Every entry must be printed again exactly, with nothing left out.

....

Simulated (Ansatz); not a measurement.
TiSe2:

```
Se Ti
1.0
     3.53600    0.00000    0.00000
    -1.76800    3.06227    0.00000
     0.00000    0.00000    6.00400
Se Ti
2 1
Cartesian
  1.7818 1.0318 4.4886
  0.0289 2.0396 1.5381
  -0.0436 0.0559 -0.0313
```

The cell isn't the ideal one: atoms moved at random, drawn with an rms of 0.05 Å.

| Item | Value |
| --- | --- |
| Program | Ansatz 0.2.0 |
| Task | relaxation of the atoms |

....

TASK SOLUTION =>
Simulated (Ansatz); not a measurement.
TiSe2:

```
Se Ti
1.0
     3.53600    0.00000    0.00000
    -1.76800    3.06227    0.00000
     0.00000    0.00000    6.00400
Se Ti
2 1
Cartesian
  1.7818 1.0318 4.4886
  0.0289 2.0396 1.5381
  -0.0436 0.0559 -0.0313
```

The cell isn't the ideal one: atoms moved at random, drawn with an rms of 0.05 Å.

| Item | Value |
| --- | --- |
| Program | Ansatz 0.2.0 |
| Task | relaxation of the atoms |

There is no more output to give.